[[ DATA PROVIDED, beginning ]]

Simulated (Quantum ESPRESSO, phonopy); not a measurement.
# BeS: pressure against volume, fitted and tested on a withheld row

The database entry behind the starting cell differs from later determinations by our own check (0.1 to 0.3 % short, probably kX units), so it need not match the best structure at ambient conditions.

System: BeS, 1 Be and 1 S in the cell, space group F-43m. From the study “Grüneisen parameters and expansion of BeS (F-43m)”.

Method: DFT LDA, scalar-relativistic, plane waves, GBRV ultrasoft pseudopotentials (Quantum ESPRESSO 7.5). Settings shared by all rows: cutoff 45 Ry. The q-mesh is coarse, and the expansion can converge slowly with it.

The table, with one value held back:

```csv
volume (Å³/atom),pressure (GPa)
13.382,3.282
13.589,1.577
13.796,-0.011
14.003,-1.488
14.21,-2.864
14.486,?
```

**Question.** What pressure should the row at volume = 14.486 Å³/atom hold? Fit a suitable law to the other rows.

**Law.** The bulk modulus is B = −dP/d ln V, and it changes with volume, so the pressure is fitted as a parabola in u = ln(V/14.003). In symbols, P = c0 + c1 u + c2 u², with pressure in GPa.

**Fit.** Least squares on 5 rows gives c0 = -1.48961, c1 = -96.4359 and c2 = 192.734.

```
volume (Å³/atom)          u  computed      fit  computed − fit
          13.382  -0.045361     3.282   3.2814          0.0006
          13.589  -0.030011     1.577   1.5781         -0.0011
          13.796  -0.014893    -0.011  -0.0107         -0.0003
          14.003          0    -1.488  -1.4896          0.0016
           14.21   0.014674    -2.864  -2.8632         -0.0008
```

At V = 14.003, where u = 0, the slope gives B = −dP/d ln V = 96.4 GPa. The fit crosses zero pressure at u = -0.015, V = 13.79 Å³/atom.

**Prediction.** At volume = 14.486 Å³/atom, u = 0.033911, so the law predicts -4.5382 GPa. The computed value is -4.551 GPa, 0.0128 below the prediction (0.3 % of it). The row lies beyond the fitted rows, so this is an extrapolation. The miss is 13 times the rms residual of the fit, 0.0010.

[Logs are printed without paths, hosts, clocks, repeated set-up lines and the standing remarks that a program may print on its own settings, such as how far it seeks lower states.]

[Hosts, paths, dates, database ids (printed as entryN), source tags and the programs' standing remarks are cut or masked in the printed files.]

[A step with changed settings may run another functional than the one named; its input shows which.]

[[ DATA PROVIDED, end ]]

▸ ACTIVITY
Begin with the line that has "Method: DFT LDA, scalar-relativistic, plane" in the listing above and end after the line that has "[Hosts, paths, dates, database"; output those lines exactly.

▸ EXERCISE RESPONSE
Method: DFT LDA, scalar-relativistic, plane waves, GBRV ultrasoft pseudopotentials (Quantum ESPRESSO 7.5). Settings shared by all rows: cutoff 45 Ry. The q-mesh is coarse, and the expansion can converge slowly with it.

The table, with one value held back:

```csv
volume (Å³/atom),pressure (GPa)
13.382,3.282
13.589,1.577
13.796,-0.011
14.003,-1.488
14.21,-2.864
14.486,?
```

**Question.** What pressure should the row at volume = 14.486 Å³/atom hold? Fit a suitable law to the other rows.

**Law.** The bulk modulus is B = −dP/d ln V, and it changes with volume, so the pressure is fitted as a parabola in u = ln(V/14.003). In symbols, P = c0 + c1 u + c2 u², with pressure in GPa.

**Fit.** Least squares on 5 rows gives c0 = -1.48961, c1 = -96.4359 and c2 = 192.734.

```
volume (Å³/atom)          u  computed      fit  computed − fit
          13.382  -0.045361     3.282   3.2814          0.0006
          13.589  -0.030011     1.577   1.5781         -0.0011
          13.796  -0.014893    -0.011  -0.0107         -0.0003
          14.003          0    -1.488  -1.4896          0.0016
           14.21   0.014674    -2.864  -2.8632         -0.0008
```

At V = 14.003, where u = 0, the slope gives B = −dP/d ln V = 96.4 GPa. The fit crosses zero pressure at u = -0.015, V = 13.79 Å³/atom.

**Prediction.** At volume = 14.486 Å³/atom, u = 0.033911, so the law predicts -4.5382 GPa. The computed value is -4.551 GPa, 0.0128 below the prediction (0.3 % of it). The row lies beyond the fitted rows, so this is an extrapolation. The miss is 13 times the rms residual of the fit, 0.0010.

[Logs are printed without paths, hosts, clocks, repeated set-up lines and the standing remarks that a program may print on its own settings, such as how far it seeks lower states.]

[Hosts, paths, dates, database ids (printed as entryN), source tags and the programs' standing remarks are cut or masked in the printed files.]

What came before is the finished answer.